▸ INFORMATION GIVEN:

• • • • •

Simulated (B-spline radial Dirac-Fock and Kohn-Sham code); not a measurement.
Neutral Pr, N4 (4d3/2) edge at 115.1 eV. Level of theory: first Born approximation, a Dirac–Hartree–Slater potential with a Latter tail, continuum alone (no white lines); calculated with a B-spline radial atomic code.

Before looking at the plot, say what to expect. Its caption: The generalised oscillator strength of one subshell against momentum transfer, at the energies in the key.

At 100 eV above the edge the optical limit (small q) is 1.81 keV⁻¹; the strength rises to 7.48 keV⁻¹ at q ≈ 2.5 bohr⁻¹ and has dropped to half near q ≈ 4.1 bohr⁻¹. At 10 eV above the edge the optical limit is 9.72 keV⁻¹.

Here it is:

• • • • •

▸ ACTIVITY: Give back the records above exactly, limited to the lines between the one holding "Neutral Pr, N4" and the one holding "Before looking at", inclusive.

▸ REPLY:
Neutral Pr, N4 (4d3/2) edge at 115.1 eV. Level of theory: first Born approximation, a Dirac–Hartree–Slater potential with a Latter tail, continuum alone (no white lines); calculated with a B-spline radial atomic code.

Before looking at the plot, say what to expect. Its caption: The generalised oscillator strength of one subshell against momentum transfer, at the energies in the key.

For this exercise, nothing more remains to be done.